▶ _BRIEF_:
Where the listing below reaches the line containing "The base run's", start writing out lines exactly, and stop once the line containing "It takes 6 iterations" has been written.

*** Begin section ***

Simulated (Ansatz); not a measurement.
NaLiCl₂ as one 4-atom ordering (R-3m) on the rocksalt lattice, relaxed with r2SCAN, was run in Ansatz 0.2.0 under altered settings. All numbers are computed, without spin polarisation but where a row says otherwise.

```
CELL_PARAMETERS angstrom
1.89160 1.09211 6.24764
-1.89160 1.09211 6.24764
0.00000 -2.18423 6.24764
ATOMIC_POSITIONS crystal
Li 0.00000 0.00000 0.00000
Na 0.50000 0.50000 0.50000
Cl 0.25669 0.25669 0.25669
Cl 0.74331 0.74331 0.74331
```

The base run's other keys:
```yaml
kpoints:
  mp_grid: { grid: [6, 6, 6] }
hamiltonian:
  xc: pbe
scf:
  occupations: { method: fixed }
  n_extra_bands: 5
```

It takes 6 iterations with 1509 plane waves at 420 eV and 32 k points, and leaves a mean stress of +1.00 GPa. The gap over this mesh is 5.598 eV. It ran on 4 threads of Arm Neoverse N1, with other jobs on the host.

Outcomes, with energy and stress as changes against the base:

*** End section ***

▶ _EXERCISE OUTPUT_:
The base run's other keys:
```yaml
kpoints:
  mp_grid: { grid: [6, 6, 6] }
hamiltonian:
  xc: pbe
scf:
  occupations: { method: fixed }
  n_extra_bands: 5
```

It takes 6 iterations with 1509 plane waves at 420 eV and 32 k points, and leaves a mean stress of +1.00 GPa. The gap over this mesh is 5.598 eV. It ran on 4 threads of Arm Neoverse N1, with other jobs on the host.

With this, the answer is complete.